Exercise ->
Write out the lines from the top of the material through the line with "The saved state", exactly and with nothing added.

Listed records ->
▬▬▬▬▬▬

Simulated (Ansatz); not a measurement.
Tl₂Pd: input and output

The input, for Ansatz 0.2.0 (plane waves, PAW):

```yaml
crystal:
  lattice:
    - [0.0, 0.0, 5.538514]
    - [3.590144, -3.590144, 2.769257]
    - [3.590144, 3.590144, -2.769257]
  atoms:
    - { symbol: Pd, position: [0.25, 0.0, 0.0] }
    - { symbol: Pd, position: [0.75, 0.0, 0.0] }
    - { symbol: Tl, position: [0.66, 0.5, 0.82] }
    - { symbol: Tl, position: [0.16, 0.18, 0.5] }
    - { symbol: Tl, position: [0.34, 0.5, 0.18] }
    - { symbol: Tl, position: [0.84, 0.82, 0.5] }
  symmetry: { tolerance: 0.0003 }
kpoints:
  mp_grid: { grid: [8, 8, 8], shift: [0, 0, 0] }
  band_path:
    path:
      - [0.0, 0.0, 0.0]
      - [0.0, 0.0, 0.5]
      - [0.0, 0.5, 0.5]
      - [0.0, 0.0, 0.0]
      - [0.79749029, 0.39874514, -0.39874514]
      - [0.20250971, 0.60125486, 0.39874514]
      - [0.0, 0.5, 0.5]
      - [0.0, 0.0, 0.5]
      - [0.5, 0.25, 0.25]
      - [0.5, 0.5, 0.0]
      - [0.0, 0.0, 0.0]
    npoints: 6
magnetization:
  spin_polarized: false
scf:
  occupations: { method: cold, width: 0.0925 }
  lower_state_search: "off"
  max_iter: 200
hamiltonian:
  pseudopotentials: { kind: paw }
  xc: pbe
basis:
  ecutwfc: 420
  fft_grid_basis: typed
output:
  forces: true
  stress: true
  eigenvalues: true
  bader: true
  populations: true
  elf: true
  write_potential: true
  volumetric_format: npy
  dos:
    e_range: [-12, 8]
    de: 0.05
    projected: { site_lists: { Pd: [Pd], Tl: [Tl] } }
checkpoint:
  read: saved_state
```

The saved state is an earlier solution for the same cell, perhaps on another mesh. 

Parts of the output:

▬▬▬▬▬▬

Written response ->
Simulated (Ansatz); not a measurement.
Tl₂Pd: input and output

The input, for Ansatz 0.2.0 (plane waves, PAW):

```yaml
crystal:
  lattice:
    - [0.0, 0.0, 5.538514]
    - [3.590144, -3.590144, 2.769257]
    - [3.590144, 3.590144, -2.769257]
  atoms:
    - { symbol: Pd, position: [0.25, 0.0, 0.0] }
    - { symbol: Pd, position: [0.75, 0.0, 0.0] }
    - { symbol: Tl, position: [0.66, 0.5, 0.82] }
    - { symbol: Tl, position: [0.16, 0.18, 0.5] }
    - { symbol: Tl, position: [0.34, 0.5, 0.18] }
    - { symbol: Tl, position: [0.84, 0.82, 0.5] }
  symmetry: { tolerance: 0.0003 }
kpoints:
  mp_grid: { grid: [8, 8, 8], shift: [0, 0, 0] }
  band_path:
    path:
      - [0.0, 0.0, 0.0]
      - [0.0, 0.0, 0.5]
      - [0.0, 0.5, 0.5]
      - [0.0, 0.0, 0.0]
      - [0.79749029, 0.39874514, -0.39874514]
      - [0.20250971, 0.60125486, 0.39874514]
      - [0.0, 0.5, 0.5]
      - [0.0, 0.0, 0.5]
      - [0.5, 0.25, 0.25]
      - [0.5, 0.5, 0.0]
      - [0.0, 0.0, 0.0]
    npoints: 6
magnetization:
  spin_polarized: false
scf:
  occupations: { method: cold, width: 0.0925 }
  lower_state_search: "off"
  max_iter: 200
hamiltonian:
  pseudopotentials: { kind: paw }
  xc: pbe
basis:
  ecutwfc: 420
  fft_grid_basis: typed
output:
  forces: true
  stress: true
  eigenvalues: true
  bader: true
  populations: true
  elf: true
  write_potential: true
  volumetric_format: npy
  dos:
    e_range: [-12, 8]
    de: 0.05
    projected: { site_lists: { Pd: [Pd], Tl: [Tl] } }
checkpoint:
  read: saved_state
```

The saved state is an earlier solution for the same cell, perhaps on another mesh. 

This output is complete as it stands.